Records shown:
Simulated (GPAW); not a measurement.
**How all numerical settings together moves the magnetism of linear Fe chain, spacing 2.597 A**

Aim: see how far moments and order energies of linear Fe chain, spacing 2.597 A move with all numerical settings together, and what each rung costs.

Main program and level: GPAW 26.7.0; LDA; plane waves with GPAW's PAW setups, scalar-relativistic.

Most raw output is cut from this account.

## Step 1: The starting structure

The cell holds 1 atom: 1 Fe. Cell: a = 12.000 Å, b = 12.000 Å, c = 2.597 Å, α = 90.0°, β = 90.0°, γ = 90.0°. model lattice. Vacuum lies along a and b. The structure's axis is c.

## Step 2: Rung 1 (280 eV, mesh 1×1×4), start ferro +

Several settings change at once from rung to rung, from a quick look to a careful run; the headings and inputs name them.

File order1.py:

Action item:
Would you quote everything above from the line containing "spacing 2.597 A**" down to the line containing "Most raw output is cut from this account."? Include both of those lines and nothing else.

Solution:
**How all numerical settings together moves the magnetism of linear Fe chain, spacing 2.597 A**

Aim: see how far moments and order energies of linear Fe chain, spacing 2.597 A move with all numerical settings together, and what each rung costs.

Main program and level: GPAW 26.7.0; LDA; plane waves with GPAW's PAW setups, scalar-relativistic.

Most raw output is cut from this account.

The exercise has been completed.